**Activity:**
The expected output is a verbatim reprint of the lines from the beginning of the data that follows through the line that contains "Hardware: 1 thread".

**Dataset records:**
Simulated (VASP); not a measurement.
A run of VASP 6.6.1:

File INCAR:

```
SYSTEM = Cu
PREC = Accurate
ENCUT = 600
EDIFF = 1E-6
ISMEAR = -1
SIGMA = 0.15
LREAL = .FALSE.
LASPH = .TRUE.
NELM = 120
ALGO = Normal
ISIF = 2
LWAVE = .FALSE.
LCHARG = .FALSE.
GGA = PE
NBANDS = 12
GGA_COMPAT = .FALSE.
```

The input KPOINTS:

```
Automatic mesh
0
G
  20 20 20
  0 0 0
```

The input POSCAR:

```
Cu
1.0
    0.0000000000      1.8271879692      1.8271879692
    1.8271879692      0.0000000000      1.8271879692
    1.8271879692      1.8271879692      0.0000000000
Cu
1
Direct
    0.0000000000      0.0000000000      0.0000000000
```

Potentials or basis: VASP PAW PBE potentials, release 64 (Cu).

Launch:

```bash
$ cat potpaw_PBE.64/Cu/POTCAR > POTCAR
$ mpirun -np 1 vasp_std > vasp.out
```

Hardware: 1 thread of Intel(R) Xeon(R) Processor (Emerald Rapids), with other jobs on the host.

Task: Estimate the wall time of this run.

**Exercise solution:**
Simulated (VASP); not a measurement.
A run of VASP 6.6.1:

File INCAR:

```
SYSTEM = Cu
PREC = Accurate
ENCUT = 600
EDIFF = 1E-6
ISMEAR = -1
SIGMA = 0.15
LREAL = .FALSE.
LASPH = .TRUE.
NELM = 120
ALGO = Normal
ISIF = 2
LWAVE = .FALSE.
LCHARG = .FALSE.
GGA = PE
NBANDS = 12
GGA_COMPAT = .FALSE.
```

The input KPOINTS:

```
Automatic mesh
0
G
  20 20 20
  0 0 0
```

The input POSCAR:

```
Cu
1.0
    0.0000000000      1.8271879692      1.8271879692
    1.8271879692      0.0000000000      1.8271879692
    1.8271879692      1.8271879692      0.0000000000
Cu
1
Direct
    0.0000000000      0.0000000000      0.0000000000
```

Potentials or basis: VASP PAW PBE potentials, release 64 (Cu).

Launch:

```bash
$ cat potpaw_PBE.64/Cu/POTCAR > POTCAR
$ mpirun -np 1 vasp_std > vasp.out
```

Hardware: 1 thread of Intel(R) Xeon(R) Processor (Emerald Rapids), with other jobs on the host.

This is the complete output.